DATASET EXTRACT:
————
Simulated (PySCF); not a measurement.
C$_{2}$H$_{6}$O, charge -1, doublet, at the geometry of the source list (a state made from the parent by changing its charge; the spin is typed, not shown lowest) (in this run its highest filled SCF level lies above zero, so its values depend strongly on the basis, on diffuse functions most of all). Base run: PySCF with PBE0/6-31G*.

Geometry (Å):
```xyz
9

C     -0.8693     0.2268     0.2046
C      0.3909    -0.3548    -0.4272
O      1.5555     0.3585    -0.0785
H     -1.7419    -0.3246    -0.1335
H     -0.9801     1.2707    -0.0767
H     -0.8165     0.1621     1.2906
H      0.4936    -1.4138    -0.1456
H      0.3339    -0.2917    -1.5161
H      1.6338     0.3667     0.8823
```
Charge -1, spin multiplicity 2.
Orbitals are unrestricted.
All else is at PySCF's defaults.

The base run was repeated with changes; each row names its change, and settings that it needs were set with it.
————

EXERCISE:
Repeat each entry exactly as it was given.

ANSWER AREA:
Simulated (PySCF); not a measurement.
C$_{2}$H$_{6}$O, charge -1, doublet, at the geometry of the source list (a state made from the parent by changing its charge; the spin is typed, not shown lowest) (in this run its highest filled SCF level lies above zero, so its values depend strongly on the basis, on diffuse functions most of all). Base run: PySCF with PBE0/6-31G*.

Geometry (Å):
```xyz
9

C     -0.8693     0.2268     0.2046
C      0.3909    -0.3548    -0.4272
O      1.5555     0.3585    -0.0785
H     -1.7419    -0.3246    -0.1335
H     -0.9801     1.2707    -0.0767
H     -0.8165     0.1621     1.2906
H      0.4936    -1.4138    -0.1456
H      0.3339    -0.2917    -1.5161
H      1.6338     0.3667     0.8823
```
Charge -1, spin multiplicity 2.
Orbitals are unrestricted.
All else is at PySCF's defaults.

The base run was repeated with changes; each row names its change, and settings that it needs were set with it.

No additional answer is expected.